══════

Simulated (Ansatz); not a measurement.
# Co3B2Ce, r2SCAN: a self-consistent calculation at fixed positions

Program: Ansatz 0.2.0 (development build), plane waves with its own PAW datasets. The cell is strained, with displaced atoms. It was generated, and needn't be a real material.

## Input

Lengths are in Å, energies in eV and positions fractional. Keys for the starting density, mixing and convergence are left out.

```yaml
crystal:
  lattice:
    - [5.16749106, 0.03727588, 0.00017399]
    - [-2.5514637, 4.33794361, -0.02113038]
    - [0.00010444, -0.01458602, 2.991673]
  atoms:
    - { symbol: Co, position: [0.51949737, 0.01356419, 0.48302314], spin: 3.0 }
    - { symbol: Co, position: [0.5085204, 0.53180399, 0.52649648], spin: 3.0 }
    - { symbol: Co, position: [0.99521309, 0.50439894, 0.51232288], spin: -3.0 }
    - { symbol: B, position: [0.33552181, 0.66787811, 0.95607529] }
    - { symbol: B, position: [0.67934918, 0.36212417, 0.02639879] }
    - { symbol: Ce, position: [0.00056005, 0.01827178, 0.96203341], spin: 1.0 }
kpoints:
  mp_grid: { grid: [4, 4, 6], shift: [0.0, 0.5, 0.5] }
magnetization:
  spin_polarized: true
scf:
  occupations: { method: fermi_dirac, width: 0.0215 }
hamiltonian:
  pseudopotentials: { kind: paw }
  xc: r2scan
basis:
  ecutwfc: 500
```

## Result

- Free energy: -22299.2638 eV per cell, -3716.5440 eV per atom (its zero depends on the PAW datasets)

══════

• Exercise:
Return every record, leaving each line exactly as it was given.

• Task answer:
Simulated (Ansatz); not a measurement.
# Co3B2Ce, r2SCAN: a self-consistent calculation at fixed positions

Program: Ansatz 0.2.0 (development build), plane waves with its own PAW datasets. The cell is strained, with displaced atoms. It was generated, and needn't be a real material.

## Input

Lengths are in Å, energies in eV and positions fractional. Keys for the starting density, mixing and convergence are left out.

```yaml
crystal:
  lattice:
    - [5.16749106, 0.03727588, 0.00017399]
    - [-2.5514637, 4.33794361, -0.02113038]
    - [0.00010444, -0.01458602, 2.991673]
  atoms:
    - { symbol: Co, position: [0.51949737, 0.01356419, 0.48302314], spin: 3.0 }
    - { symbol: Co, position: [0.5085204, 0.53180399, 0.52649648], spin: 3.0 }
    - { symbol: Co, position: [0.99521309, 0.50439894, 0.51232288], spin: -3.0 }
    - { symbol: B, position: [0.33552181, 0.66787811, 0.95607529] }
    - { symbol: B, position: [0.67934918, 0.36212417, 0.02639879] }
    - { symbol: Ce, position: [0.00056005, 0.01827178, 0.96203341], spin: 1.0 }
kpoints:
  mp_grid: { grid: [4, 4, 6], shift: [0.0, 0.5, 0.5] }
magnetization:
  spin_polarized: true
scf:
  occupations: { method: fermi_dirac, width: 0.0215 }
hamiltonian:
  pseudopotentials: { kind: paw }
  xc: r2scan
basis:
  ecutwfc: 500
```

## Result

- Free energy: -22299.2638 eV per cell, -3716.5440 eV per atom (its zero depends on the PAW datasets)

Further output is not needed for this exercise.